───── Excerpted data ─────
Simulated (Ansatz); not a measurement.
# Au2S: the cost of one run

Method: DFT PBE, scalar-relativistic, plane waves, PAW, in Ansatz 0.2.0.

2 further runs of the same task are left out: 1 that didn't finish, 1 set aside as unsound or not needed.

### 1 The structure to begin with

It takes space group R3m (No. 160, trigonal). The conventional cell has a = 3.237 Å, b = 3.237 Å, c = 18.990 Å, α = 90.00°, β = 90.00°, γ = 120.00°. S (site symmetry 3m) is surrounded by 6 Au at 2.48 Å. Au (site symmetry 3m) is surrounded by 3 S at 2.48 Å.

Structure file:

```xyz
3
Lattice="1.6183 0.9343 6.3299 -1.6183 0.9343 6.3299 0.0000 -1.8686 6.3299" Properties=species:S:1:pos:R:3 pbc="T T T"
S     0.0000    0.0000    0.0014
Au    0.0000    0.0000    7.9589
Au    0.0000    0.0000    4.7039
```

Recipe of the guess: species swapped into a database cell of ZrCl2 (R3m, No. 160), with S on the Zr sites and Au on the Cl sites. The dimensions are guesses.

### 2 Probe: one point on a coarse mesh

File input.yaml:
─────

» **Assigned task**
Using the listing above, return word for word each line from the one that has "# Au2S: the cost of one run" through the one that has "### 2 Probe: one point on a coarse mesh", and no line outside that range.

» **Worked solution**
# Au2S: the cost of one run

Method: DFT PBE, scalar-relativistic, plane waves, PAW, in Ansatz 0.2.0.

2 further runs of the same task are left out: 1 that didn't finish, 1 set aside as unsound or not needed.

### 1 The structure to begin with

It takes space group R3m (No. 160, trigonal). The conventional cell has a = 3.237 Å, b = 3.237 Å, c = 18.990 Å, α = 90.00°, β = 90.00°, γ = 120.00°. S (site symmetry 3m) is surrounded by 6 Au at 2.48 Å. Au (site symmetry 3m) is surrounded by 3 S at 2.48 Å.

Structure file:

```xyz
3
Lattice="1.6183 0.9343 6.3299 -1.6183 0.9343 6.3299 0.0000 -1.8686 6.3299" Properties=species:S:1:pos:R:3 pbc="T T T"
S     0.0000    0.0000    0.0014
Au    0.0000    0.0000    7.9589
Au    0.0000    0.0000    4.7039
```

Recipe of the guess: species swapped into a database cell of ZrCl2 (R3m, No. 160), with S on the Zr sites and Au on the Cl sites. The dimensions are guesses.

### 2 Probe: one point on a coarse mesh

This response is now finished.